* _Stored data_
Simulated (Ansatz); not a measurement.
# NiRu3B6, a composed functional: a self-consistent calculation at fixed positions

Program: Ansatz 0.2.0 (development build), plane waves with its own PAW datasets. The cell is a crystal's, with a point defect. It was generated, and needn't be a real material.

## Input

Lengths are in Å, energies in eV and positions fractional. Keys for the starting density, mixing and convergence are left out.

* _Work order_
Using the entries above, quote each line verbatim from the first through the line that contains "Program: Ansatz 0.2.0".

* _Response area_
Simulated (Ansatz); not a measurement.
# NiRu3B6, a composed functional: a self-consistent calculation at fixed positions

Program: Ansatz 0.2.0 (development build), plane waves with its own PAW datasets. The cell is a crystal's, with a point defect. It was generated, and needn't be a real material.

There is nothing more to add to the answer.